:::::
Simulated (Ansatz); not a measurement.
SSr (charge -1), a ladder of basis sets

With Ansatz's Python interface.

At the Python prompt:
:::::

ACTION ITEM
Would you print all of the material above exactly as written?

RESULT
Simulated (Ansatz); not a measurement.
SSr (charge -1), a ladder of basis sets

With Ansatz's Python interface.

At the Python prompt:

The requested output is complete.